*-*-*

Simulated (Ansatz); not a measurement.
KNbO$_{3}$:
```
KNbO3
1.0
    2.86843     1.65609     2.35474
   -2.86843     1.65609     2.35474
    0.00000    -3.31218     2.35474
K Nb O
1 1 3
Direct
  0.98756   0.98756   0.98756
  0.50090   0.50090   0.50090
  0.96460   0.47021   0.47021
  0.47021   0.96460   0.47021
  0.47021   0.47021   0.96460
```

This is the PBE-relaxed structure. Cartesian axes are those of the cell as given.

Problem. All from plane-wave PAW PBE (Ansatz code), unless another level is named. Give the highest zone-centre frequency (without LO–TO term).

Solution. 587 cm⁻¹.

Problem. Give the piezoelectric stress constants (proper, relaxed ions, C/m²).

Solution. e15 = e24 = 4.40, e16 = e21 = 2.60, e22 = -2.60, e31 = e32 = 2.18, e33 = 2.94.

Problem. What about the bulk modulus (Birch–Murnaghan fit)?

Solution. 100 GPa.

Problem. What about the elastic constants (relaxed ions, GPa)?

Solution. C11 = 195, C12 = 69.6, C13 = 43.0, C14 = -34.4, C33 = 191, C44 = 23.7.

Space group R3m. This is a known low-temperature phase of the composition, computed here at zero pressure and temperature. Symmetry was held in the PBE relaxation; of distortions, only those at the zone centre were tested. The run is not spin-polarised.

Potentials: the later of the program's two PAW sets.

*-*-*

## WORK TASK
Reproduce every entry above. Make each line identical to the original.

## WRITTEN ANSWER
Simulated (Ansatz); not a measurement.
KNbO$_{3}$:
```
KNbO3
1.0
    2.86843     1.65609     2.35474
   -2.86843     1.65609     2.35474
    0.00000    -3.31218     2.35474
K Nb O
1 1 3
Direct
  0.98756   0.98756   0.98756
  0.50090   0.50090   0.50090
  0.96460   0.47021   0.47021
  0.47021   0.96460   0.47021
  0.47021   0.47021   0.96460
```

This is the PBE-relaxed structure. Cartesian axes are those of the cell as given.

Problem. All from plane-wave PAW PBE (Ansatz code), unless another level is named. Give the highest zone-centre frequency (without LO–TO term).

Solution. 587 cm⁻¹.

Problem. Give the piezoelectric stress constants (proper, relaxed ions, C/m²).

Solution. e15 = e24 = 4.40, e16 = e21 = 2.60, e22 = -2.60, e31 = e32 = 2.18, e33 = 2.94.

Problem. What about the bulk modulus (Birch–Murnaghan fit)?

Solution. 100 GPa.

Problem. What about the elastic constants (relaxed ions, GPa)?

Solution. C11 = 195, C12 = 69.6, C13 = 43.0, C14 = -34.4, C33 = 191, C44 = 23.7.

Space group R3m. This is a known low-temperature phase of the composition, computed here at zero pressure and temperature. Symmetry was held in the PBE relaxation; of distortions, only those at the zone centre were tested. The run is not spin-polarised.

Potentials: the later of the program's two PAW sets.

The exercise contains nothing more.